### Material shown
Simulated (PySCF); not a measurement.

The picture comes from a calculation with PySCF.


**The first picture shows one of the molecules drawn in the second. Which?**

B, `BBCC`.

### Work task
Make an exact copy of the whole listing, so that no line is lost.

### Result
Simulated (PySCF); not a measurement.

The picture comes from a calculation with PySCF.


**The first picture shows one of the molecules drawn in the second. Which?**

B, `BBCC`.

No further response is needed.